▶ [Data records]:
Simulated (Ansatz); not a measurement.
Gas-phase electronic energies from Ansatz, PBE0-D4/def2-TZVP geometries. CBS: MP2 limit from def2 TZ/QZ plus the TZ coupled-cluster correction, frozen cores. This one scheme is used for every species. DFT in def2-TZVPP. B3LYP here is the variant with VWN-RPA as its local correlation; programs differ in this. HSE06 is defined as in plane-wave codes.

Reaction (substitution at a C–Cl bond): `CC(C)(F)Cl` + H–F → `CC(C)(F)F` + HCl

▶ [Assignment]: Repeat the data precisely, line by line.

▶ [Written response]:
Simulated (Ansatz); not a measurement.
Gas-phase electronic energies from Ansatz, PBE0-D4/def2-TZVP geometries. CBS: MP2 limit from def2 TZ/QZ plus the TZ coupled-cluster correction, frozen cores. This one scheme is used for every species. DFT in def2-TZVPP. B3LYP here is the variant with VWN-RPA as its local correlation; programs differ in this. HSE06 is defined as in plane-wave codes.

Reaction (substitution at a C–Cl bond): `CC(C)(F)Cl` + H–F → `CC(C)(F)F` + HCl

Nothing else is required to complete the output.